*** EXTRACTED DATA ***

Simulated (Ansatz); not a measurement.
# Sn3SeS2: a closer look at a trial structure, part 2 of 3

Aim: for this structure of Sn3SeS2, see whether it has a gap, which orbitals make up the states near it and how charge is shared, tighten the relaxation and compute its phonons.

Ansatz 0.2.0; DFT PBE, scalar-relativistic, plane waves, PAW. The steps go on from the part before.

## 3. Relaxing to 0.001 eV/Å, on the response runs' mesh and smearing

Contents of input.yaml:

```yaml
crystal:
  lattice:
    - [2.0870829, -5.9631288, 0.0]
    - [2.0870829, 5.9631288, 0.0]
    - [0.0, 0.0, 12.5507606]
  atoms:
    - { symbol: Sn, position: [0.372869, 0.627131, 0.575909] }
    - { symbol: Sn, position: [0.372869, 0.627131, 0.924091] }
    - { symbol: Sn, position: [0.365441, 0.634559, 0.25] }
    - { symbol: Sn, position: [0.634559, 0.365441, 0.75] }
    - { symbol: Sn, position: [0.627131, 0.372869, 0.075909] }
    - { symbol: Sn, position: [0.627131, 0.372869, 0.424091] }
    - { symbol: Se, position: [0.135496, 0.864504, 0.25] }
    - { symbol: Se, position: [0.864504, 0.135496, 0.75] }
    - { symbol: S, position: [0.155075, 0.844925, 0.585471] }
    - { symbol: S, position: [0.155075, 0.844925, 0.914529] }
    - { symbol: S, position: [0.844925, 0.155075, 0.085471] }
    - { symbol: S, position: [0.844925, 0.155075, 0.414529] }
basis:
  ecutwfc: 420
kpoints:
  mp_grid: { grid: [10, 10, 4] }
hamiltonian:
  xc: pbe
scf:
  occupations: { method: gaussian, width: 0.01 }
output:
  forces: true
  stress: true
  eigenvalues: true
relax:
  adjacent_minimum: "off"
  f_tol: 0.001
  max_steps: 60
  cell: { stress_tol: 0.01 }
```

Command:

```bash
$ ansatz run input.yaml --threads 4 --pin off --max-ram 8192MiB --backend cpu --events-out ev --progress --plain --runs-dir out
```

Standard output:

*** End of EXTRACTED DATA ***

• WORK REQUEST: If a line falls between the first line of the entries and the line containing "Aim: for this", or is one of those two, restate it word for word; leave all other lines out.

• WRITTEN SOLUTION:
Simulated (Ansatz); not a measurement.
# Sn3SeS2: a closer look at a trial structure, part 2 of 3

Aim: for this structure of Sn3SeS2, see whether it has a gap, which orbitals make up the states near it and how charge is shared, tighten the relaxation and compute its phonons.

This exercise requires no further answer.